_Requirement_
Please return each line of the listing exactly as given.

┌──

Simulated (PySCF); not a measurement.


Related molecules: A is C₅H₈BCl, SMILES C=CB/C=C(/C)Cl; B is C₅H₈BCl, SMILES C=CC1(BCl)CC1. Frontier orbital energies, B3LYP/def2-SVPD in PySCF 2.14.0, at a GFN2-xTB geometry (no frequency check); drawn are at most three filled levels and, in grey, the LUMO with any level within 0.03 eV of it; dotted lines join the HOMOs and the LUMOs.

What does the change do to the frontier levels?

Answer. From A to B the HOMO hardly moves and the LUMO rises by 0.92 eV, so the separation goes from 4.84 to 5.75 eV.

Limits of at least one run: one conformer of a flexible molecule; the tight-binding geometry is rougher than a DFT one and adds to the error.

└──

_Exercise solution_
Simulated (PySCF); not a measurement.


Related molecules: A is C₅H₈BCl, SMILES C=CB/C=C(/C)Cl; B is C₅H₈BCl, SMILES C=CC1(BCl)CC1. Frontier orbital energies, B3LYP/def2-SVPD in PySCF 2.14.0, at a GFN2-xTB geometry (no frequency check); drawn are at most three filled levels and, in grey, the LUMO with any level within 0.03 eV of it; dotted lines join the HOMOs and the LUMOs.

What does the change do to the frontier levels?

Answer. From A to B the HOMO hardly moves and the LUMO rises by 0.92 eV, so the separation goes from 4.84 to 5.75 eV.

Limits of at least one run: one conformer of a flexible molecule; the tight-binding geometry is rougher than a DFT one and adds to the error.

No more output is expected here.